- **Action item**: Could you restate word for word every line of the records below, from the first one to the one holding "[1] gas phase, geometry"?

↓
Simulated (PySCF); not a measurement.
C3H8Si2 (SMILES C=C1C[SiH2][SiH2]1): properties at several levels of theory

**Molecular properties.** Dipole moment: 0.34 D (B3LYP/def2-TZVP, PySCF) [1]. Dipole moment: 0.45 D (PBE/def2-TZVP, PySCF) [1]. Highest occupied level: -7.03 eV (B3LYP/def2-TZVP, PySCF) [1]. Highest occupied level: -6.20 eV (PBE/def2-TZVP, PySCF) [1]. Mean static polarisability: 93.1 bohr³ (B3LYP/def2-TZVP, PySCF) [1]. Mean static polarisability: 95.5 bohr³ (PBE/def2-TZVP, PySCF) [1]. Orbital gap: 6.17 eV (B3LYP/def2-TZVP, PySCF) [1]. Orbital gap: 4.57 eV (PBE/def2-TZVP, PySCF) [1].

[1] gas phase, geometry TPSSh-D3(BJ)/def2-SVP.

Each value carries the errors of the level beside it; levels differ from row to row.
↑

- **Worked solution**:
Simulated (PySCF); not a measurement.
C3H8Si2 (SMILES C=C1C[SiH2][SiH2]1): properties at several levels of theory

**Molecular properties.** Dipole moment: 0.34 D (B3LYP/def2-TZVP, PySCF) [1]. Dipole moment: 0.45 D (PBE/def2-TZVP, PySCF) [1]. Highest occupied level: -7.03 eV (B3LYP/def2-TZVP, PySCF) [1]. Highest occupied level: -6.20 eV (PBE/def2-TZVP, PySCF) [1]. Mean static polarisability: 93.1 bohr³ (B3LYP/def2-TZVP, PySCF) [1]. Mean static polarisability: 95.5 bohr³ (PBE/def2-TZVP, PySCF) [1]. Orbital gap: 6.17 eV (B3LYP/def2-TZVP, PySCF) [1]. Orbital gap: 4.57 eV (PBE/def2-TZVP, PySCF) [1].

[1] gas phase, geometry TPSSh-D3(BJ)/def2-SVP.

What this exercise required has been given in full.